Dataset below:

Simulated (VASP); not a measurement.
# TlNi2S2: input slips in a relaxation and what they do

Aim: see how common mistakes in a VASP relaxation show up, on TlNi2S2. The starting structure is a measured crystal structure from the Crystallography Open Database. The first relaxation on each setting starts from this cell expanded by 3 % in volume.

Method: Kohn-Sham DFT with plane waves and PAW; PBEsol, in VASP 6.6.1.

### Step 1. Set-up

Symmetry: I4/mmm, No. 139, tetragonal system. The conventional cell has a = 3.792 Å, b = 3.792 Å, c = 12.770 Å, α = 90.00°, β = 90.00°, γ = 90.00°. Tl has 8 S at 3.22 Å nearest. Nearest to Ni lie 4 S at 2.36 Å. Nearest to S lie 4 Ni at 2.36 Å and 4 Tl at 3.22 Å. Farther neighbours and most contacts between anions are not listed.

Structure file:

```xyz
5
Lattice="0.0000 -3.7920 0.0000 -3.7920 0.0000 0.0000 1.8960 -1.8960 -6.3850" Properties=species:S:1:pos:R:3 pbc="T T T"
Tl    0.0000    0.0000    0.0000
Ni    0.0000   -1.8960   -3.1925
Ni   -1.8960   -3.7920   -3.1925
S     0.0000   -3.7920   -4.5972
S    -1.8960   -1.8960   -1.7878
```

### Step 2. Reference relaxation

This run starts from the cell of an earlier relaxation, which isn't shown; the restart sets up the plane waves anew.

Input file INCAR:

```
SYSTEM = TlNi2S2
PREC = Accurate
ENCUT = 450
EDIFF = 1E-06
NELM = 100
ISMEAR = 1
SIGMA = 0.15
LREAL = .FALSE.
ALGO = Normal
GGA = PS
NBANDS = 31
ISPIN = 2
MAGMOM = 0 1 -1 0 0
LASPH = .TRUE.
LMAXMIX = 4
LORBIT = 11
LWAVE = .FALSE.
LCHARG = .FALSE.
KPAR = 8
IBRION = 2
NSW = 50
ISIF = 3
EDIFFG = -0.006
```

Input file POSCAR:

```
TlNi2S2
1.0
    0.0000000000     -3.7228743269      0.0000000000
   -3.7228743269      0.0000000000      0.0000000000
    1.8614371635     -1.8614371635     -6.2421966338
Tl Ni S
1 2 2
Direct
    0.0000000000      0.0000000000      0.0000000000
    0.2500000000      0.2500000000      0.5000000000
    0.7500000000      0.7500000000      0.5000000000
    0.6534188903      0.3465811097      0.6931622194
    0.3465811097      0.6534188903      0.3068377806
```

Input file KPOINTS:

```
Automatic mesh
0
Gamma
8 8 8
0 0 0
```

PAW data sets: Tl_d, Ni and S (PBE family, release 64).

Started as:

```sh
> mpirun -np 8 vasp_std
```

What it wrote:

End of Dataset.

Work order:
Copy the records above exactly, please, but only from the first line through the line containing "Symmetry: I4/mmm, No.".

Written solution:
Simulated (VASP); not a measurement.
# TlNi2S2: input slips in a relaxation and what they do

Aim: see how common mistakes in a VASP relaxation show up, on TlNi2S2. The starting structure is a measured crystal structure from the Crystallography Open Database. The first relaxation on each setting starts from this cell expanded by 3 % in volume.

Method: Kohn-Sham DFT with plane waves and PAW; PBEsol, in VASP 6.6.1.

### Step 1. Set-up

Symmetry: I4/mmm, No. 139, tetragonal system. The conventional cell has a = 3.792 Å, b = 3.792 Å, c = 12.770 Å, α = 90.00°, β = 90.00°, γ = 90.00°. Tl has 8 S at 3.22 Å nearest. Nearest to Ni lie 4 S at 2.36 Å. Nearest to S lie 4 Ni at 2.36 Å and 4 Tl at 3.22 Å. Farther neighbours and most contacts between anions are not listed.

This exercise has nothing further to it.